> Listed records
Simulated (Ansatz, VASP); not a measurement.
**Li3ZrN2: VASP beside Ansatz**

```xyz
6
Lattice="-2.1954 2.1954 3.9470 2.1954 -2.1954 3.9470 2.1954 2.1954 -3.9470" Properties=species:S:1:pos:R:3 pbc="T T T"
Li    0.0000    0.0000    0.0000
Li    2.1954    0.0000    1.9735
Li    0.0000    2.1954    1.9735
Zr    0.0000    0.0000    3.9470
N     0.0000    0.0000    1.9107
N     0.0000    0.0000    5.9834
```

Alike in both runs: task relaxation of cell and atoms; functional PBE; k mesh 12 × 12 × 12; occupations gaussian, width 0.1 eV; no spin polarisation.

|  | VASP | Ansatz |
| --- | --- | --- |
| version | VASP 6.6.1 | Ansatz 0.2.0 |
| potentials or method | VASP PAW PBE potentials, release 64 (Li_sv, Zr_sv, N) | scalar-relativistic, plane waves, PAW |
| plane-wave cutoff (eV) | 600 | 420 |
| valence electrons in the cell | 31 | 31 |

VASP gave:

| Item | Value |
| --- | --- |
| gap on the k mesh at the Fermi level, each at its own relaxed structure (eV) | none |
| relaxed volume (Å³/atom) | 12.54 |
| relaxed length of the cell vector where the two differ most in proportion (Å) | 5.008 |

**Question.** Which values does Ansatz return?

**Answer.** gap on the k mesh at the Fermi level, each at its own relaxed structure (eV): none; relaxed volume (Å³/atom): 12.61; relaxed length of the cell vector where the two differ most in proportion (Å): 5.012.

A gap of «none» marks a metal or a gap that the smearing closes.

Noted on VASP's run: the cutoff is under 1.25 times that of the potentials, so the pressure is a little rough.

> Work task
The lines from the top of the data above down to the line containing "the smearing closes." are to be copied exactly; no other line should appear.

> Exercise result
Simulated (Ansatz, VASP); not a measurement.
**Li3ZrN2: VASP beside Ansatz**

```xyz
6
Lattice="-2.1954 2.1954 3.9470 2.1954 -2.1954 3.9470 2.1954 2.1954 -3.9470" Properties=species:S:1:pos:R:3 pbc="T T T"
Li    0.0000    0.0000    0.0000
Li    2.1954    0.0000    1.9735
Li    0.0000    2.1954    1.9735
Zr    0.0000    0.0000    3.9470
N     0.0000    0.0000    1.9107
N     0.0000    0.0000    5.9834
```

Alike in both runs: task relaxation of cell and atoms; functional PBE; k mesh 12 × 12 × 12; occupations gaussian, width 0.1 eV; no spin polarisation.

|  | VASP | Ansatz |
| --- | --- | --- |
| version | VASP 6.6.1 | Ansatz 0.2.0 |
| potentials or method | VASP PAW PBE potentials, release 64 (Li_sv, Zr_sv, N) | scalar-relativistic, plane waves, PAW |
| plane-wave cutoff (eV) | 600 | 420 |
| valence electrons in the cell | 31 | 31 |

VASP gave:

| Item | Value |
| --- | --- |
| gap on the k mesh at the Fermi level, each at its own relaxed structure (eV) | none |
| relaxed volume (Å³/atom) | 12.54 |
| relaxed length of the cell vector where the two differ most in proportion (Å) | 5.008 |

**Question.** Which values does Ansatz return?

**Answer.** gap on the k mesh at the Fermi level, each at its own relaxed structure (eV): none; relaxed volume (Å³/atom): 12.61; relaxed length of the cell vector where the two differ most in proportion (Å): 5.012.

A gap of «none» marks a metal or a gap that the smearing closes.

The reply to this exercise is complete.